((
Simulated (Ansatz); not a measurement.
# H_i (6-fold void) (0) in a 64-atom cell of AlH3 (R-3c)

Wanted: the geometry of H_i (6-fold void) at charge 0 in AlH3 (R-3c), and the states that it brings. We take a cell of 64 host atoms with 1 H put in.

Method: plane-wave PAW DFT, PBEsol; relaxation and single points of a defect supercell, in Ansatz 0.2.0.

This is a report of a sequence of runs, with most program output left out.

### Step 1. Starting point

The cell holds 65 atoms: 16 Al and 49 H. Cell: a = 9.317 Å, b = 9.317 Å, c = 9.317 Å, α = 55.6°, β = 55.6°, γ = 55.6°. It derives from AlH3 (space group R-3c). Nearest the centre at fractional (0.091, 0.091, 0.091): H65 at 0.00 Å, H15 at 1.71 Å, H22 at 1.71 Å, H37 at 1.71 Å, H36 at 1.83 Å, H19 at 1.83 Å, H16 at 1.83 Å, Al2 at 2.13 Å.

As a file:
))

* [REQUIRED ACTION]: Word for word, reproduce the listing above from its start up to and including the line that has "### Step 1. Starting point". Give only those lines.

* [EXERCISE ANSWER]:
Simulated (Ansatz); not a measurement.
# H_i (6-fold void) (0) in a 64-atom cell of AlH3 (R-3c)

Wanted: the geometry of H_i (6-fold void) at charge 0 in AlH3 (R-3c), and the states that it brings. We take a cell of 64 host atoms with 1 H put in.

Method: plane-wave PAW DFT, PBEsol; relaxation and single points of a defect supercell, in Ansatz 0.2.0.

This is a report of a sequence of runs, with most program output left out.

### Step 1. Starting point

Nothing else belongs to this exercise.